### Data shown

[Start of Attachment]

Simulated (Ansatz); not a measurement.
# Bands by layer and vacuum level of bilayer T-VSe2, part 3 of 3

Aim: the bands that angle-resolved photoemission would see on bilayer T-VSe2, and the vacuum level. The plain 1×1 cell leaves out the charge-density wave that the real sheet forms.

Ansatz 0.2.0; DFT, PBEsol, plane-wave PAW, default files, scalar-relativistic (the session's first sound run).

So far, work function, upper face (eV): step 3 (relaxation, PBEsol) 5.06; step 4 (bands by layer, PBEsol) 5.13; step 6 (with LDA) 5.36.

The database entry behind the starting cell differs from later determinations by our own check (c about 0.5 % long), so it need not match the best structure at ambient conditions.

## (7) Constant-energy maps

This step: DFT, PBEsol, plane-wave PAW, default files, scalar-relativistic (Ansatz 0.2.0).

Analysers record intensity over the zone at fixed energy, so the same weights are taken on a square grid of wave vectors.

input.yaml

[End of Attachment]

### Work task
A verbatim transcription is required: the first line of the listing, the line containing "So far, work", and every line between them.

### Exercise response
Simulated (Ansatz); not a measurement.
# Bands by layer and vacuum level of bilayer T-VSe2, part 3 of 3

Aim: the bands that angle-resolved photoemission would see on bilayer T-VSe2, and the vacuum level. The plain 1×1 cell leaves out the charge-density wave that the real sheet forms.

Ansatz 0.2.0; DFT, PBEsol, plane-wave PAW, default files, scalar-relativistic (the session's first sound run).

So far, work function, upper face (eV): step 3 (relaxation, PBEsol) 5.06; step 4 (bands by layer, PBEsol) 5.13; step 6 (with LDA) 5.36.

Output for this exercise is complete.